_INFORMATION SHOWN_.
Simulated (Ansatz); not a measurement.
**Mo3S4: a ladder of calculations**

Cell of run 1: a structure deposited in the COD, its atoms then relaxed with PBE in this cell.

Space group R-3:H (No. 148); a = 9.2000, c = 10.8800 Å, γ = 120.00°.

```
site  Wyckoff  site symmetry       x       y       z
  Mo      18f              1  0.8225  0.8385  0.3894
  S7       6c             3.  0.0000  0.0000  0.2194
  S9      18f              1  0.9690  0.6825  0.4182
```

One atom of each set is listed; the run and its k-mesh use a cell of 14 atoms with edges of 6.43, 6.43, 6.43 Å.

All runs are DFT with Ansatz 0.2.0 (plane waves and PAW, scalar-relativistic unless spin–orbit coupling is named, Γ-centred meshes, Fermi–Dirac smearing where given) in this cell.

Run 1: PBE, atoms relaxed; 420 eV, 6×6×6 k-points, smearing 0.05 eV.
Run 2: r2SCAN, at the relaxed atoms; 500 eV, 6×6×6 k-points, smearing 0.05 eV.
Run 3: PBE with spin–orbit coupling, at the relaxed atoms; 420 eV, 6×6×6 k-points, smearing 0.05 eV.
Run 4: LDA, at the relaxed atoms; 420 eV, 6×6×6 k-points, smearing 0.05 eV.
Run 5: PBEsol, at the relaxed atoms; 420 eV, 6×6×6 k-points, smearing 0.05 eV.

_ASSIGNED TASK_. Produce the material again exactly as it is shown above.

_EXERCISE RESPONSE_.
Simulated (Ansatz); not a measurement.
**Mo3S4: a ladder of calculations**

Cell of run 1: a structure deposited in the COD, its atoms then relaxed with PBE in this cell.

Space group R-3:H (No. 148); a = 9.2000, c = 10.8800 Å, γ = 120.00°.

```
site  Wyckoff  site symmetry       x       y       z
  Mo      18f              1  0.8225  0.8385  0.3894
  S7       6c             3.  0.0000  0.0000  0.2194
  S9      18f              1  0.9690  0.6825  0.4182
```

One atom of each set is listed; the run and its k-mesh use a cell of 14 atoms with edges of 6.43, 6.43, 6.43 Å.

All runs are DFT with Ansatz 0.2.0 (plane waves and PAW, scalar-relativistic unless spin–orbit coupling is named, Γ-centred meshes, Fermi–Dirac smearing where given) in this cell.

Run 1: PBE, atoms relaxed; 420 eV, 6×6×6 k-points, smearing 0.05 eV.
Run 2: r2SCAN, at the relaxed atoms; 500 eV, 6×6×6 k-points, smearing 0.05 eV.
Run 3: PBE with spin–orbit coupling, at the relaxed atoms; 420 eV, 6×6×6 k-points, smearing 0.05 eV.
Run 4: LDA, at the relaxed atoms; 420 eV, 6×6×6 k-points, smearing 0.05 eV.
Run 5: PBEsol, at the relaxed atoms; 420 eV, 6×6×6 k-points, smearing 0.05 eV.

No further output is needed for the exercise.